▶ [Information provided]
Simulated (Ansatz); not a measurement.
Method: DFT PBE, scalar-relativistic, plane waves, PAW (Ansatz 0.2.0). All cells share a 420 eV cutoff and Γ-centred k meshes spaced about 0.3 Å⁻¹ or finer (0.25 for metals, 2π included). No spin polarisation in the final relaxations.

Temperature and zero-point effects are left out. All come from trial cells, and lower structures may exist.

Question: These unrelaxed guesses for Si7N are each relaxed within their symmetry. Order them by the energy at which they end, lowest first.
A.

▶ [Work instruction]
Make an exact transcription of the entries.

▶ [Task output]
Simulated (Ansatz); not a measurement.
Method: DFT PBE, scalar-relativistic, plane waves, PAW (Ansatz 0.2.0). All cells share a 420 eV cutoff and Γ-centred k meshes spaced about 0.3 Å⁻¹ or finer (0.25 for metals, 2π included). No spin polarisation in the final relaxations.

Temperature and zero-point effects are left out. All come from trial cells, and lower structures may exist.

Question: These unrelaxed guesses for Si7N are each relaxed within their symmetry. Order them by the energy at which they end, lowest first.
A.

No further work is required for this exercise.